EXTRACTED MATERIAL:
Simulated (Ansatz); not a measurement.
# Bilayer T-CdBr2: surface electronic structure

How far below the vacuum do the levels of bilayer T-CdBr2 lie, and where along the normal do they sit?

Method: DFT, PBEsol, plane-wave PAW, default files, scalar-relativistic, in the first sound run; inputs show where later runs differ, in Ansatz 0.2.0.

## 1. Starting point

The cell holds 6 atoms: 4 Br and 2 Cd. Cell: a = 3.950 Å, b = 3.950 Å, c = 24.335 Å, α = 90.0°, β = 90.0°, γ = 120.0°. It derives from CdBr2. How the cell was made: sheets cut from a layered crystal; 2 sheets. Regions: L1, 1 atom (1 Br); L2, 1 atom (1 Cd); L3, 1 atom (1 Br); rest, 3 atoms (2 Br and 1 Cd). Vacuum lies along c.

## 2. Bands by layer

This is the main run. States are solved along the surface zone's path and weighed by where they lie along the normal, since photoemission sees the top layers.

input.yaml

ACTION ITEM:
Retype the listing exactly, in full.

SOLUTION:
Simulated (Ansatz); not a measurement.
# Bilayer T-CdBr2: surface electronic structure

How far below the vacuum do the levels of bilayer T-CdBr2 lie, and where along the normal do they sit?

Method: DFT, PBEsol, plane-wave PAW, default files, scalar-relativistic, in the first sound run; inputs show where later runs differ, in Ansatz 0.2.0.

## 1. Starting point

The cell holds 6 atoms: 4 Br and 2 Cd. Cell: a = 3.950 Å, b = 3.950 Å, c = 24.335 Å, α = 90.0°, β = 90.0°, γ = 120.0°. It derives from CdBr2. How the cell was made: sheets cut from a layered crystal; 2 sheets. Regions: L1, 1 atom (1 Br); L2, 1 atom (1 Cd); L3, 1 atom (1 Br); rest, 3 atoms (2 Br and 1 Cd). Vacuum lies along c.

## 2. Bands by layer

This is the main run. States are solved along the surface zone's path and weighed by where they lie along the normal, since photoemission sees the top layers.

input.yaml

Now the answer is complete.